→ DATA FOR REVIEW
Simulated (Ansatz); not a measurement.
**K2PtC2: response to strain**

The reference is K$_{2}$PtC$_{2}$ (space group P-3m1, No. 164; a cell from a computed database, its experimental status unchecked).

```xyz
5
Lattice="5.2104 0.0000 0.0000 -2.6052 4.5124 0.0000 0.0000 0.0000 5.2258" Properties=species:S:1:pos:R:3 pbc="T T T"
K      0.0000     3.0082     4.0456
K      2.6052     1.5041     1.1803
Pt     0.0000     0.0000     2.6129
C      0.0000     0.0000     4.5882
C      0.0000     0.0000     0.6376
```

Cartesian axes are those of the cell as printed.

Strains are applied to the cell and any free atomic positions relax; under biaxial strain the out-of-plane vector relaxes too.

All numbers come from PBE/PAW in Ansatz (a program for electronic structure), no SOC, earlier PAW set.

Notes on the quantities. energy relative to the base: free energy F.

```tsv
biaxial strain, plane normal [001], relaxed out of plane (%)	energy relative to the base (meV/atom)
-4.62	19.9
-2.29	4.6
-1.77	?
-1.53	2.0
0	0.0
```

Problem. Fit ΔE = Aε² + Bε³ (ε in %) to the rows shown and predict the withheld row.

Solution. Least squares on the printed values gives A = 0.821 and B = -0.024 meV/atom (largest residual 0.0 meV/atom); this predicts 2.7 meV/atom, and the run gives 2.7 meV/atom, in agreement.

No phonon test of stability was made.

→ WORK ORDER
With the first line being the one containing "The reference is" and the last line the one containing "Cartesian axes are", transcribe exactly the lines above that fall in that range.

→ ANSWER SPACE
The reference is K$_{2}$PtC$_{2}$ (space group P-3m1, No. 164; a cell from a computed database, its experimental status unchecked).

```xyz
5
Lattice="5.2104 0.0000 0.0000 -2.6052 4.5124 0.0000 0.0000 0.0000 5.2258" Properties=species:S:1:pos:R:3 pbc="T T T"
K      0.0000     3.0082     4.0456
K      2.6052     1.5041     1.1803
Pt     0.0000     0.0000     2.6129
C      0.0000     0.0000     4.5882
C      0.0000     0.0000     0.6376
```

Cartesian axes are those of the cell as printed.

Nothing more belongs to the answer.